## INFORMATION PROVIDED
'''
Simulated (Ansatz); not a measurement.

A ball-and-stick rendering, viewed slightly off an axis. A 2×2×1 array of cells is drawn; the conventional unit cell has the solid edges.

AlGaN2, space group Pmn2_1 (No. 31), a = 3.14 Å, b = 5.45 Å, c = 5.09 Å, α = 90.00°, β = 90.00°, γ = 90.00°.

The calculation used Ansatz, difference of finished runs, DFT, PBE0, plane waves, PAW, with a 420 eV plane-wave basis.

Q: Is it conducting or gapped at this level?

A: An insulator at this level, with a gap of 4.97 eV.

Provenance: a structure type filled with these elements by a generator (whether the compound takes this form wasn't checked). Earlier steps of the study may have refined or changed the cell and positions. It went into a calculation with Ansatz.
'''

In full and without alteration, write out each record.

## WORKED SOLUTION
Simulated (Ansatz); not a measurement.

A ball-and-stick rendering, viewed slightly off an axis. A 2×2×1 array of cells is drawn; the conventional unit cell has the solid edges.

AlGaN2, space group Pmn2_1 (No. 31), a = 3.14 Å, b = 5.45 Å, c = 5.09 Å, α = 90.00°, β = 90.00°, γ = 90.00°.

The calculation used Ansatz, difference of finished runs, DFT, PBE0, plane waves, PAW, with a 420 eV plane-wave basis.

Q: Is it conducting or gapped at this level?

A: An insulator at this level, with a gap of 4.97 eV.

Provenance: a structure type filled with these elements by a generator (whether the compound takes this form wasn't checked). Earlier steps of the study may have refined or changed the cell and positions. It went into a calculation with Ansatz.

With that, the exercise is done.